### LISTED RECORDS
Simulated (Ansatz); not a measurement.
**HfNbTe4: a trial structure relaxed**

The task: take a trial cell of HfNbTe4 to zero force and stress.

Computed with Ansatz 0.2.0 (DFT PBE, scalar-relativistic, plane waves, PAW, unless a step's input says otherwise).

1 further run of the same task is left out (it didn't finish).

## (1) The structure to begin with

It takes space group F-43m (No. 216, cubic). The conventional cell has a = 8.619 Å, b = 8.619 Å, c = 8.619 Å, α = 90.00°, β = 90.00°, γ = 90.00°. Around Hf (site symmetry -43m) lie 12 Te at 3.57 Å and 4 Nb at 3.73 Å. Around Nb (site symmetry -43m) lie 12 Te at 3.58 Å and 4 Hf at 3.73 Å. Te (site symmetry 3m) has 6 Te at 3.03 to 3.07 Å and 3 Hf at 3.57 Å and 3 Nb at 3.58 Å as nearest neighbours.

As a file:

### WORK ITEM
Starting from the first line above, copy the data through to the last line exactly.

### WRITTEN REPLY
Simulated (Ansatz); not a measurement.
**HfNbTe4: a trial structure relaxed**

The task: take a trial cell of HfNbTe4 to zero force and stress.

Computed with Ansatz 0.2.0 (DFT PBE, scalar-relativistic, plane waves, PAW, unless a step's input says otherwise).

1 further run of the same task is left out (it didn't finish).

## (1) The structure to begin with

It takes space group F-43m (No. 216, cubic). The conventional cell has a = 8.619 Å, b = 8.619 Å, c = 8.619 Å, α = 90.00°, β = 90.00°, γ = 90.00°. Around Hf (site symmetry -43m) lie 12 Te at 3.57 Å and 4 Nb at 3.73 Å. Around Nb (site symmetry -43m) lie 12 Te at 3.58 Å and 4 Hf at 3.73 Å. Te (site symmetry 3m) has 6 Te at 3.03 to 3.07 Å and 3 Hf at 3.57 Å and 3 Nb at 3.58 Å as nearest neighbours.

As a file:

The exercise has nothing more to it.